[DATA RECORDS]
============================================================

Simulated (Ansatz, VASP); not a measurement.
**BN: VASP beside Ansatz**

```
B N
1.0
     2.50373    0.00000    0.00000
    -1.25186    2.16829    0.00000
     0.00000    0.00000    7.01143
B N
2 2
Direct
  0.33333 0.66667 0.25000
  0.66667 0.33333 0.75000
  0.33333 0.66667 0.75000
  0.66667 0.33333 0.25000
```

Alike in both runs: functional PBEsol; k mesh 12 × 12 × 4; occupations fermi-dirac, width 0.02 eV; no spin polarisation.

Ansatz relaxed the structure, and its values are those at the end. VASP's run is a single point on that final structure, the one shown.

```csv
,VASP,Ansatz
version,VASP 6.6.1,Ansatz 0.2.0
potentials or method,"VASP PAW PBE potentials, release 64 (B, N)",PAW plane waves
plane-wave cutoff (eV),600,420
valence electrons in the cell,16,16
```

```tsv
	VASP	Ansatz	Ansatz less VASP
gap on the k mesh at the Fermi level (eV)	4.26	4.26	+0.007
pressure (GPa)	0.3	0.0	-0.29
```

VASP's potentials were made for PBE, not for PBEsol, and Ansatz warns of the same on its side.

============================================================

Keeping every line exactly as it is, retype the entries shown above.

[ANSWER AREA]
Simulated (Ansatz, VASP); not a measurement.
**BN: VASP beside Ansatz**

```
B N
1.0
     2.50373    0.00000    0.00000
    -1.25186    2.16829    0.00000
     0.00000    0.00000    7.01143
B N
2 2
Direct
  0.33333 0.66667 0.25000
  0.66667 0.33333 0.75000
  0.33333 0.66667 0.75000
  0.66667 0.33333 0.25000
```

Alike in both runs: functional PBEsol; k mesh 12 × 12 × 4; occupations fermi-dirac, width 0.02 eV; no spin polarisation.

Ansatz relaxed the structure, and its values are those at the end. VASP's run is a single point on that final structure, the one shown.

```csv
,VASP,Ansatz
version,VASP 6.6.1,Ansatz 0.2.0
potentials or method,"VASP PAW PBE potentials, release 64 (B, N)",PAW plane waves
plane-wave cutoff (eV),600,420
valence electrons in the cell,16,16
```

```tsv
	VASP	Ansatz	Ansatz less VASP
gap on the k mesh at the Fermi level (eV)	4.26	4.26	+0.007
pressure (GPa)	0.3	0.0	-0.29
```

VASP's potentials were made for PBE, not for PBEsol, and Ansatz warns of the same on its side.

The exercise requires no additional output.